BEGIN SUPPLIED DATA
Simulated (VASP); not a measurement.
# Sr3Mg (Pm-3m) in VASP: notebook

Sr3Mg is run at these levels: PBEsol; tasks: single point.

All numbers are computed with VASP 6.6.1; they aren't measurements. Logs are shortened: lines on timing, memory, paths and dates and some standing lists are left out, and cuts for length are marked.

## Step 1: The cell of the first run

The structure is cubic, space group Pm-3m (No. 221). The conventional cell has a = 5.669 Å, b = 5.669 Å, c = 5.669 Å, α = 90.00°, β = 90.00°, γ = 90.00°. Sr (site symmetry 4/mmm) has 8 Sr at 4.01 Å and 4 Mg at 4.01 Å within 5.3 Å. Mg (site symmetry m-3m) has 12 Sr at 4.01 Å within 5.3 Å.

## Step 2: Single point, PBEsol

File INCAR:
END SUPPLIED DATA

ACTION ITEM
Copy out the entries in full, exactly as they appear.

ANSWER AREA
Simulated (VASP); not a measurement.
# Sr3Mg (Pm-3m) in VASP: notebook

Sr3Mg is run at these levels: PBEsol; tasks: single point.

All numbers are computed with VASP 6.6.1; they aren't measurements. Logs are shortened: lines on timing, memory, paths and dates and some standing lists are left out, and cuts for length are marked.

## Step 1: The cell of the first run

The structure is cubic, space group Pm-3m (No. 221). The conventional cell has a = 5.669 Å, b = 5.669 Å, c = 5.669 Å, α = 90.00°, β = 90.00°, γ = 90.00°. Sr (site symmetry 4/mmm) has 8 Sr at 4.01 Å and 4 Mg at 4.01 Å within 5.3 Å. Mg (site symmetry m-3m) has 12 Sr at 4.01 Å within 5.3 Å.

## Step 2: Single point, PBEsol

File INCAR:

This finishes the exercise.